^^^^^^^^^^^^^^^^
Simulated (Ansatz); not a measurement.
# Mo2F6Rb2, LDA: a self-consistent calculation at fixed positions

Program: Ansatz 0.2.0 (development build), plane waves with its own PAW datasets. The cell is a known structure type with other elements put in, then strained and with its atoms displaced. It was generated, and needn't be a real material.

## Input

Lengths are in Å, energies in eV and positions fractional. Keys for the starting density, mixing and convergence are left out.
^^^^^^^^^^^^^^^^

## [ASSIGNED TASK]
Take the listing from its first line to the line containing "# Mo2F6Rb2, LDA: a". Reproduce those lines exactly and nothing else.

## [EXERCISE RESULT]
Simulated (Ansatz); not a measurement.
# Mo2F6Rb2, LDA: a self-consistent calculation at fixed positions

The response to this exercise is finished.